• **Supplied records**:
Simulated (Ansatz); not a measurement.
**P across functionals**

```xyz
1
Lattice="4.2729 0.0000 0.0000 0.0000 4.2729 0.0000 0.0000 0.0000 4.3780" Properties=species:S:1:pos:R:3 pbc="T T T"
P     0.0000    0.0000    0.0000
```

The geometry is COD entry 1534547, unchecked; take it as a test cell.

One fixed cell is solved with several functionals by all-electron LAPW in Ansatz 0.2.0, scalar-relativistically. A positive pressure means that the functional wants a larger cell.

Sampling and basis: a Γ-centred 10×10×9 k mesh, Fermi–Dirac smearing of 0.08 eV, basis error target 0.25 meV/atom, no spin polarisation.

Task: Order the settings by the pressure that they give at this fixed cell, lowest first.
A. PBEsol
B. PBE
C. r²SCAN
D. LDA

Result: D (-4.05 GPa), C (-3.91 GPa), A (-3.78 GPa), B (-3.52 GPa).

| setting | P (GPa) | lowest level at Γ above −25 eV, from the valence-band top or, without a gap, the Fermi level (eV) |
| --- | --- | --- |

• **Required action**: Please give again only the lines from the start of the material through the line holding "Result: D (-4.05", exactly as they are written.

• **Written reply**:
Simulated (Ansatz); not a measurement.
**P across functionals**

```xyz
1
Lattice="4.2729 0.0000 0.0000 0.0000 4.2729 0.0000 0.0000 0.0000 4.3780" Properties=species:S:1:pos:R:3 pbc="T T T"
P     0.0000    0.0000    0.0000
```

The geometry is COD entry 1534547, unchecked; take it as a test cell.

One fixed cell is solved with several functionals by all-electron LAPW in Ansatz 0.2.0, scalar-relativistically. A positive pressure means that the functional wants a larger cell.

Sampling and basis: a Γ-centred 10×10×9 k mesh, Fermi–Dirac smearing of 0.08 eV, basis error target 0.25 meV/atom, no spin polarisation.

Task: Order the settings by the pressure that they give at this fixed cell, lowest first.
A. PBEsol
B. PBE
C. r²SCAN
D. LDA

Result: D (-4.05 GPa), C (-3.91 GPa), A (-3.78 GPa), B (-3.52 GPa).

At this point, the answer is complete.